┏━━

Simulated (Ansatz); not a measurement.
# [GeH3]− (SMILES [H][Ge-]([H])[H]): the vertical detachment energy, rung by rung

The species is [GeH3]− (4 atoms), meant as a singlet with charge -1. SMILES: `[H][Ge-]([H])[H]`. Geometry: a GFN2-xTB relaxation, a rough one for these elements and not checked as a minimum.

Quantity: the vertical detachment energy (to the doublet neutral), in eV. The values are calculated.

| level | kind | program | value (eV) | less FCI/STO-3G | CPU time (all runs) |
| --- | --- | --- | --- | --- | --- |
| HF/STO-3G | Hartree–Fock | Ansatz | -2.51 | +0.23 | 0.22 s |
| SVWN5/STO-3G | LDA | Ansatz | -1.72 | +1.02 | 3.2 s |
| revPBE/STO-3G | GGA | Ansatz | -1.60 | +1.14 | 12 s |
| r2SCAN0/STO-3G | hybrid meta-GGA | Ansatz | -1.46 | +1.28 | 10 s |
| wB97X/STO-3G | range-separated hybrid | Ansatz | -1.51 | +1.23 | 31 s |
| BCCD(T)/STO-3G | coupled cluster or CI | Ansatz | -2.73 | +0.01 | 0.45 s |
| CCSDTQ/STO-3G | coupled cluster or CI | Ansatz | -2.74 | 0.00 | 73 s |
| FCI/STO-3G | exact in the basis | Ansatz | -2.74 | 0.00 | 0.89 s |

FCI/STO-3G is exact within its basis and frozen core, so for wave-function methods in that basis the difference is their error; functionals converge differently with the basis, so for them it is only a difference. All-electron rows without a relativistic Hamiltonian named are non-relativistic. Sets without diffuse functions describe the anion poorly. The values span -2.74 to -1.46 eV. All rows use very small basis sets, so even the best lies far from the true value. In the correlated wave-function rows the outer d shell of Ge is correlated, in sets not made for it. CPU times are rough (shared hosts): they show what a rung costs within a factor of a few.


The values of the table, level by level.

┗━━

Assignment - From the first line of the listing above through the line that contains "# [GeH3]− (SMILES", retype every line exactly, and write nothing else.

Solution -
Simulated (Ansatz); not a measurement.
# [GeH3]− (SMILES [H][Ge-]([H])[H]): the vertical detachment energy, rung by rung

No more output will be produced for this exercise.